**Work instruction**. Give back every entry below, exactly as written.

**Data shown**.

_____

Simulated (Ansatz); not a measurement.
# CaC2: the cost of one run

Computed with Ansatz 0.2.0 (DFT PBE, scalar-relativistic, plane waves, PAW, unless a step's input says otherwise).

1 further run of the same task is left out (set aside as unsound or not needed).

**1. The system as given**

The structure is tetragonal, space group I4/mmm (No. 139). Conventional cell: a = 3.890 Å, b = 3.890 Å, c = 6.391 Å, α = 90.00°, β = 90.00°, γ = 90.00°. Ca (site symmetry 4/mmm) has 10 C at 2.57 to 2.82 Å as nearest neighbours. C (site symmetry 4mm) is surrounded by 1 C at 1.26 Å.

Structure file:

_____

**Exercise result**.
Simulated (Ansatz); not a measurement.
# CaC2: the cost of one run

Computed with Ansatz 0.2.0 (DFT PBE, scalar-relativistic, plane waves, PAW, unless a step's input says otherwise).

1 further run of the same task is left out (set aside as unsound or not needed).

**1. The system as given**

The structure is tetragonal, space group I4/mmm (No. 139). Conventional cell: a = 3.890 Å, b = 3.890 Å, c = 6.391 Å, α = 90.00°, β = 90.00°, γ = 90.00°. Ca (site symmetry 4/mmm) has 10 C at 2.57 to 2.82 Å as nearest neighbours. C (site symmetry 4mm) is surrounded by 1 C at 1.26 Å.

Structure file:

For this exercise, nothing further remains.